Exercise: Every line of the data below should be retyped exactly.

Data extract:
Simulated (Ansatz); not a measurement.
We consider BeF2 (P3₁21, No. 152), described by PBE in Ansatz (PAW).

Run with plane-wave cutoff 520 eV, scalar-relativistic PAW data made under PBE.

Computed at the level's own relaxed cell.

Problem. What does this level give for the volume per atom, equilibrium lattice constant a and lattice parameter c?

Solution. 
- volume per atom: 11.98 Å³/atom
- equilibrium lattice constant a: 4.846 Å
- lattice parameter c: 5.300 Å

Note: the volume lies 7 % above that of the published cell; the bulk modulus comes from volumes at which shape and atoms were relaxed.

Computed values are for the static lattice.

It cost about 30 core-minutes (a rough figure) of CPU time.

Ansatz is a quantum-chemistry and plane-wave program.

Response area:
Simulated (Ansatz); not a measurement.
We consider BeF2 (P3₁21, No. 152), described by PBE in Ansatz (PAW).

Run with plane-wave cutoff 520 eV, scalar-relativistic PAW data made under PBE.

Computed at the level's own relaxed cell.

Problem. What does this level give for the volume per atom, equilibrium lattice constant a and lattice parameter c?

Solution. 
- volume per atom: 11.98 Å³/atom
- equilibrium lattice constant a: 4.846 Å
- lattice parameter c: 5.300 Å

Note: the volume lies 7 % above that of the published cell; the bulk modulus comes from volumes at which shape and atoms were relaxed.

Computed values are for the static lattice.

It cost about 30 core-minutes (a rough figure) of CPU time.

Ansatz is a quantum-chemistry and plane-wave program.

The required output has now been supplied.